# Given data
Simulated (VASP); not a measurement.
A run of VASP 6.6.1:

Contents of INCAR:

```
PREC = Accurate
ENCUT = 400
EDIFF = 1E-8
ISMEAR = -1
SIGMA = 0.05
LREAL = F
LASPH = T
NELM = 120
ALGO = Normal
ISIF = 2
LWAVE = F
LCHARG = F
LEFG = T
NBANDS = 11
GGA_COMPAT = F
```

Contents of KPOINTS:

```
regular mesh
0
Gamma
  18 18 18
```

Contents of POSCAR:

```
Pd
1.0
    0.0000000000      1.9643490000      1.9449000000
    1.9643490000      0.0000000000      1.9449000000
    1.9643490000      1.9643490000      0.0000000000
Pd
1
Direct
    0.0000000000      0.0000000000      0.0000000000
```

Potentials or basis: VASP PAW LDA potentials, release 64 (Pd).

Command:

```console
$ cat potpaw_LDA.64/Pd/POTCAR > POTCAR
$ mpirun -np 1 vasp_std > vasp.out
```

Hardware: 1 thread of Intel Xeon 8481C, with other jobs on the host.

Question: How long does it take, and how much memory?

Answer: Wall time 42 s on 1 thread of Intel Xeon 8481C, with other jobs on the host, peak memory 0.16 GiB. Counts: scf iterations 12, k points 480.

# Work item
Beginning with the line containing "Hardware: 1 thread" in the material above, copy every line exactly until you have copied the line containing "Question: How long".

# Task result
Hardware: 1 thread of Intel Xeon 8481C, with other jobs on the host.

Question: How long does it take, and how much memory?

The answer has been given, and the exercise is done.